ASSIGNED TASK: Transcribe the data exactly, stopping after the "-2.99 GPa, no gap." line.

EXTRACTED RECORDS:
=== Section Start ===
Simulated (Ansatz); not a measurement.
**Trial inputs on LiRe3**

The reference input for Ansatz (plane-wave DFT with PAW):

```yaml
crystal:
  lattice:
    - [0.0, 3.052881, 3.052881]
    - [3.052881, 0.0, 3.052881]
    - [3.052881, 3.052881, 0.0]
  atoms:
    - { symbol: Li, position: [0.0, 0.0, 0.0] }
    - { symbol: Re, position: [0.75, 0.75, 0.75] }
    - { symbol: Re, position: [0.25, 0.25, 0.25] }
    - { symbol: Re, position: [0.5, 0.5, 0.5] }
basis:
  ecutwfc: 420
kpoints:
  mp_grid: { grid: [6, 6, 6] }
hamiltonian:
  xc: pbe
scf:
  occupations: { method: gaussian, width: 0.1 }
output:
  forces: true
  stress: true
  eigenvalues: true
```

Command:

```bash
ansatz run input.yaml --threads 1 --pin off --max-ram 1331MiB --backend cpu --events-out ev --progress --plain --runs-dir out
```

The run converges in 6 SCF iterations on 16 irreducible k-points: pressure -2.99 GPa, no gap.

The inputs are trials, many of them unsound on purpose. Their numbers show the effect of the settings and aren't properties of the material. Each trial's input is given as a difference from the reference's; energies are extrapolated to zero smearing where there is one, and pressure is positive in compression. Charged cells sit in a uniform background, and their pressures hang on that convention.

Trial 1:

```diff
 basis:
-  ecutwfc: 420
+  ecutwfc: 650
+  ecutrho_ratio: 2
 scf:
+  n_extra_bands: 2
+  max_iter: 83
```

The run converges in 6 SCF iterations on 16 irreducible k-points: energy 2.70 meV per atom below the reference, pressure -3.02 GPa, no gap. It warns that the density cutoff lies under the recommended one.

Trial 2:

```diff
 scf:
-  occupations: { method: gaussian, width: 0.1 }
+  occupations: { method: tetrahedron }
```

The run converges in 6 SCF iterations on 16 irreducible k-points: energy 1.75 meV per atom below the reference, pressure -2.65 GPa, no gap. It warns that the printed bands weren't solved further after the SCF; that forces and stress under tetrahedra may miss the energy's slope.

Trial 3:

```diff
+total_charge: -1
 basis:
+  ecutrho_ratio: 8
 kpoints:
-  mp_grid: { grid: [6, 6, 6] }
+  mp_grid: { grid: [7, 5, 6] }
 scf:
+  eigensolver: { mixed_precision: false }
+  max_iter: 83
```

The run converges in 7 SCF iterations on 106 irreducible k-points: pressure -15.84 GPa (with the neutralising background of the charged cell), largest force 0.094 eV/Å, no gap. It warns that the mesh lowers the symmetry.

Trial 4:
=== Section End ===

TASK SOLUTION:
Simulated (Ansatz); not a measurement.
**Trial inputs on LiRe3**

The reference input for Ansatz (plane-wave DFT with PAW):

```yaml
crystal:
  lattice:
    - [0.0, 3.052881, 3.052881]
    - [3.052881, 0.0, 3.052881]
    - [3.052881, 3.052881, 0.0]
  atoms:
    - { symbol: Li, position: [0.0, 0.0, 0.0] }
    - { symbol: Re, position: [0.75, 0.75, 0.75] }
    - { symbol: Re, position: [0.25, 0.25, 0.25] }
    - { symbol: Re, position: [0.5, 0.5, 0.5] }
basis:
  ecutwfc: 420
kpoints:
  mp_grid: { grid: [6, 6, 6] }
hamiltonian:
  xc: pbe
scf:
  occupations: { method: gaussian, width: 0.1 }
output:
  forces: true
  stress: true
  eigenvalues: true
```

Command:

```bash
ansatz run input.yaml --threads 1 --pin off --max-ram 1331MiB --backend cpu --events-out ev --progress --plain --runs-dir out
```

The run converges in 6 SCF iterations on 16 irreducible k-points: pressure -2.99 GPa, no gap.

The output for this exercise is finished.